::: RECORD SET

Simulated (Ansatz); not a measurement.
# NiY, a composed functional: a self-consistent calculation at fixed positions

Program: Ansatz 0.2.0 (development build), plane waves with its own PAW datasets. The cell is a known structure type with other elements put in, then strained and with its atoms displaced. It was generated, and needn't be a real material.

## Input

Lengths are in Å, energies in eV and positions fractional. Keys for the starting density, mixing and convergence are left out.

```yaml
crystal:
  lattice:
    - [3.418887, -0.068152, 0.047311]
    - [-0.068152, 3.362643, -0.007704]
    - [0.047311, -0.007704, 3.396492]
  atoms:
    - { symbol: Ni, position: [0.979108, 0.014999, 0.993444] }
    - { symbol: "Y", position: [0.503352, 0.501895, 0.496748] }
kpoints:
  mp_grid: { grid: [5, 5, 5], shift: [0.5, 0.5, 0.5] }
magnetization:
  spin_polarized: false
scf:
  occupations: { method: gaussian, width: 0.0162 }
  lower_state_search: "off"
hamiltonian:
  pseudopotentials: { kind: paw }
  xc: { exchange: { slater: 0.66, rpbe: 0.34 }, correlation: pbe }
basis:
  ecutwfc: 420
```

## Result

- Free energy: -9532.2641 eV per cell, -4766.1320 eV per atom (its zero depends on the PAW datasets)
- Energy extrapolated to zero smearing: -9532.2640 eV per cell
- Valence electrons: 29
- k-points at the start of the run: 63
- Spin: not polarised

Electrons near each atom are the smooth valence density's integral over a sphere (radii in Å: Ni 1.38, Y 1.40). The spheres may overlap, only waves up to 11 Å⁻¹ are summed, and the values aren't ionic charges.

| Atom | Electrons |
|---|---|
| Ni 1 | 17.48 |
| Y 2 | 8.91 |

::::::

- _WORK REQUEST_:
Begin at the first line of the records above and quote every line verbatim through the one that contains "Program: Ansatz 0.2.0".

- _RESULT_:
Simulated (Ansatz); not a measurement.
# NiY, a composed functional: a self-consistent calculation at fixed positions

Program: Ansatz 0.2.0 (development build), plane waves with its own PAW datasets. The cell is a known structure type with other elements put in, then strained and with its atoms displaced. It was generated, and needn't be a real material.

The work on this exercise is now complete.